— Assigned task —
Restate the listing below with no word altered.

— Material supplied —
+ + + + +

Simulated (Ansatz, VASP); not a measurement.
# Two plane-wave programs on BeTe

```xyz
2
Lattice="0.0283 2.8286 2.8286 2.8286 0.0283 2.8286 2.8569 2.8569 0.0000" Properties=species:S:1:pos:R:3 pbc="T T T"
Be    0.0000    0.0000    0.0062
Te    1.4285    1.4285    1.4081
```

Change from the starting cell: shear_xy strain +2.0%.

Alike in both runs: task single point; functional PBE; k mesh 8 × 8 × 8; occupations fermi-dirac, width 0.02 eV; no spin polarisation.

+ + + + +

— Written response —
Simulated (Ansatz, VASP); not a measurement.
# Two plane-wave programs on BeTe

```xyz
2
Lattice="0.0283 2.8286 2.8286 2.8286 0.0283 2.8286 2.8569 2.8569 0.0000" Properties=species:S:1:pos:R:3 pbc="T T T"
Be    0.0000    0.0000    0.0062
Te    1.4285    1.4285    1.4081
```

Change from the starting cell: shear_xy strain +2.0%.

Alike in both runs: task single point; functional PBE; k mesh 8 × 8 × 8; occupations fermi-dirac, width 0.02 eV; no spin polarisation.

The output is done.